(Work instruction)
All the data below should be printed again without a single difference.

(Information provided)
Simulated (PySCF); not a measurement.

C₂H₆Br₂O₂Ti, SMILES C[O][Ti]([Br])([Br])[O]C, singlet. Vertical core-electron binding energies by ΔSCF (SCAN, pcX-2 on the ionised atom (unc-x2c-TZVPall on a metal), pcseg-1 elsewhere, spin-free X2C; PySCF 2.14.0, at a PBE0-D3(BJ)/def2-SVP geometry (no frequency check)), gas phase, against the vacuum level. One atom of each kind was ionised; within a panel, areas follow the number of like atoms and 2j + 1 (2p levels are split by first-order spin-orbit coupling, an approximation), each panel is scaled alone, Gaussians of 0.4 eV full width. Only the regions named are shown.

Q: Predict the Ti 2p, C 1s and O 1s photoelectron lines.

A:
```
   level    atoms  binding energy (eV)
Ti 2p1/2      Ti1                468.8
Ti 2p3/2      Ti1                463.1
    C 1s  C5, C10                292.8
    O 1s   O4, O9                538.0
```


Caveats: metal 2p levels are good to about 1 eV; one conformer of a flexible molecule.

(Task response)
Simulated (PySCF); not a measurement.

C₂H₆Br₂O₂Ti, SMILES C[O][Ti]([Br])([Br])[O]C, singlet. Vertical core-electron binding energies by ΔSCF (SCAN, pcX-2 on the ionised atom (unc-x2c-TZVPall on a metal), pcseg-1 elsewhere, spin-free X2C; PySCF 2.14.0, at a PBE0-D3(BJ)/def2-SVP geometry (no frequency check)), gas phase, against the vacuum level. One atom of each kind was ionised; within a panel, areas follow the number of like atoms and 2j + 1 (2p levels are split by first-order spin-orbit coupling, an approximation), each panel is scaled alone, Gaussians of 0.4 eV full width. Only the regions named are shown.

Q: Predict the Ti 2p, C 1s and O 1s photoelectron lines.

A:
```
   level    atoms  binding energy (eV)
Ti 2p1/2      Ti1                468.8
Ti 2p3/2      Ti1                463.1
    C 1s  C5, C10                292.8
    O 1s   O4, O9                538.0
```


Caveats: metal 2p levels are good to about 1 eV; one conformer of a flexible molecule.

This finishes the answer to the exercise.